Assignment
Beginning with the first line and ending with the one containing "It took 4.9", copy the lines of the listing below exactly; omit everything else.

Supplied entries
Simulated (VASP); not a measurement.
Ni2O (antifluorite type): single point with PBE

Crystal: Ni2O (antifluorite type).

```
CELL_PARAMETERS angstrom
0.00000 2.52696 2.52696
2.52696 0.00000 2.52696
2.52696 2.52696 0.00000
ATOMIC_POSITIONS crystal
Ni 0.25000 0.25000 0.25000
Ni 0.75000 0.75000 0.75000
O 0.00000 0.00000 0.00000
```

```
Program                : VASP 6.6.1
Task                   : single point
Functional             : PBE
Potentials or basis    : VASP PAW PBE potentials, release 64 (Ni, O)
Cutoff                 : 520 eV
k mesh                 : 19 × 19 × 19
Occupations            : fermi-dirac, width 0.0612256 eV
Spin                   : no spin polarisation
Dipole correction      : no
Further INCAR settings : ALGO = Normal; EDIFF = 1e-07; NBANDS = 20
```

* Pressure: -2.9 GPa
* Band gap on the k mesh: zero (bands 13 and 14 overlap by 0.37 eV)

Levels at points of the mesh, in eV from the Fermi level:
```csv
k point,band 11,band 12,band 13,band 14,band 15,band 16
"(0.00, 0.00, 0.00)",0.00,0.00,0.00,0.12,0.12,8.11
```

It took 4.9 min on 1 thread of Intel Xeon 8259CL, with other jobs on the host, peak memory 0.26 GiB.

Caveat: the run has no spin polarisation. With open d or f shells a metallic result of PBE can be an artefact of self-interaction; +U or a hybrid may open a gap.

Response area
Simulated (VASP); not a measurement.
Ni2O (antifluorite type): single point with PBE

Crystal: Ni2O (antifluorite type).

```
CELL_PARAMETERS angstrom
0.00000 2.52696 2.52696
2.52696 0.00000 2.52696
2.52696 2.52696 0.00000
ATOMIC_POSITIONS crystal
Ni 0.25000 0.25000 0.25000
Ni 0.75000 0.75000 0.75000
O 0.00000 0.00000 0.00000
```

```
Program                : VASP 6.6.1
Task                   : single point
Functional             : PBE
Potentials or basis    : VASP PAW PBE potentials, release 64 (Ni, O)
Cutoff                 : 520 eV
k mesh                 : 19 × 19 × 19
Occupations            : fermi-dirac, width 0.0612256 eV
Spin                   : no spin polarisation
Dipole correction      : no
Further INCAR settings : ALGO = Normal; EDIFF = 1e-07; NBANDS = 20
```

* Pressure: -2.9 GPa
* Band gap on the k mesh: zero (bands 13 and 14 overlap by 0.37 eV)

Levels at points of the mesh, in eV from the Fermi level:
```csv
k point,band 11,band 12,band 13,band 14,band 15,band 16
"(0.00, 0.00, 0.00)",0.00,0.00,0.00,0.12,0.12,8.11
```

It took 4.9 min on 1 thread of Intel Xeon 8259CL, with other jobs on the host, peak memory 0.26 GiB.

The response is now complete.